-- -- --

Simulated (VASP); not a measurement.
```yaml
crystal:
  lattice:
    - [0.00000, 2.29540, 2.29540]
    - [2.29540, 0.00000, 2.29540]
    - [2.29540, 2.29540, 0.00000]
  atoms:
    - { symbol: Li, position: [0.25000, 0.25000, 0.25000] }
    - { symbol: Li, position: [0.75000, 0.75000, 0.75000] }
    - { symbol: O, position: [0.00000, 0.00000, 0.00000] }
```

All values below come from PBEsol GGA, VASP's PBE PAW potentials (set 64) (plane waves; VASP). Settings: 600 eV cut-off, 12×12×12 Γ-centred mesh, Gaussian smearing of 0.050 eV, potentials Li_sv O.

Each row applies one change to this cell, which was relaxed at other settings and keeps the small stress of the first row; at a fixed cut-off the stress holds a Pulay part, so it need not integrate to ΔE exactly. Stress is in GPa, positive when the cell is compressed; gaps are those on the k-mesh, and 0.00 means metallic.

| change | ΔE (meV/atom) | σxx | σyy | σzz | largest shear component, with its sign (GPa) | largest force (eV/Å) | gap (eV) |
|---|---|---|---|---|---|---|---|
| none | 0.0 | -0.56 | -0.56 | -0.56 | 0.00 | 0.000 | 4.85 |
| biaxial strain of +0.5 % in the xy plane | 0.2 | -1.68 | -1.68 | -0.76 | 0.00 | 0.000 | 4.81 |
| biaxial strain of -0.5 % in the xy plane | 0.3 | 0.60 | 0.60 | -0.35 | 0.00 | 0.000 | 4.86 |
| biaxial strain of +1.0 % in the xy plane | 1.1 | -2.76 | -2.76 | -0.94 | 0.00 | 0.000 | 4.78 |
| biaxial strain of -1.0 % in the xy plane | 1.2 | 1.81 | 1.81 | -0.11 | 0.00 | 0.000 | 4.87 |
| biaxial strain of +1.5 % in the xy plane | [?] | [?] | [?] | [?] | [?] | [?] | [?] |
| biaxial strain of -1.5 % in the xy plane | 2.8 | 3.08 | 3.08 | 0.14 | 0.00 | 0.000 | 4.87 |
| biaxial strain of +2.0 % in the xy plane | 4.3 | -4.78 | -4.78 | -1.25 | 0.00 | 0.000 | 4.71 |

-- -- --

# Work request
An exact repetition of the material above is required, from its first line through the line holding "0.000 | 4.85 |", with nothing added.

# Your solution
Simulated (VASP); not a measurement.
```yaml
crystal:
  lattice:
    - [0.00000, 2.29540, 2.29540]
    - [2.29540, 0.00000, 2.29540]
    - [2.29540, 2.29540, 0.00000]
  atoms:
    - { symbol: Li, position: [0.25000, 0.25000, 0.25000] }
    - { symbol: Li, position: [0.75000, 0.75000, 0.75000] }
    - { symbol: O, position: [0.00000, 0.00000, 0.00000] }
```

All values below come from PBEsol GGA, VASP's PBE PAW potentials (set 64) (plane waves; VASP). Settings: 600 eV cut-off, 12×12×12 Γ-centred mesh, Gaussian smearing of 0.050 eV, potentials Li_sv O.

Each row applies one change to this cell, which was relaxed at other settings and keeps the small stress of the first row; at a fixed cut-off the stress holds a Pulay part, so it need not integrate to ΔE exactly. Stress is in GPa, positive when the cell is compressed; gaps are those on the k-mesh, and 0.00 means metallic.

| change | ΔE (meV/atom) | σxx | σyy | σzz | largest shear component, with its sign (GPa) | largest force (eV/Å) | gap (eV) |
|---|---|---|---|---|---|---|---|
| none | 0.0 | -0.56 | -0.56 | -0.56 | 0.00 | 0.000 | 4.85 |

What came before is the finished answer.